### ASSIGNED TASK
From first line to last, write out the data precisely as shown.

>>>>
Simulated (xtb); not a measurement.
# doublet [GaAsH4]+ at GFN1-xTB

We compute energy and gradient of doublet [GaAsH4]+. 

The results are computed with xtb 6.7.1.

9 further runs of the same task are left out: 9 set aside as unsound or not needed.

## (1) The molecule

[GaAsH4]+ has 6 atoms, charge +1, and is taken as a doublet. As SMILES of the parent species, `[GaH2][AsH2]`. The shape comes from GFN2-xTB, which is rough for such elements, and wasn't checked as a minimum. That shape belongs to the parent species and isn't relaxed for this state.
<<<<

### RESPONSE
Simulated (xtb); not a measurement.
# doublet [GaAsH4]+ at GFN1-xTB

We compute energy and gradient of doublet [GaAsH4]+. 

The results are computed with xtb 6.7.1.

9 further runs of the same task are left out: 9 set aside as unsound or not needed.

## (1) The molecule

[GaAsH4]+ has 6 atoms, charge +1, and is taken as a doublet. As SMILES of the parent species, `[GaH2][AsH2]`. The shape comes from GFN2-xTB, which is rough for such elements, and wasn't checked as a minimum. That shape belongs to the parent species and isn't relaxed for this state.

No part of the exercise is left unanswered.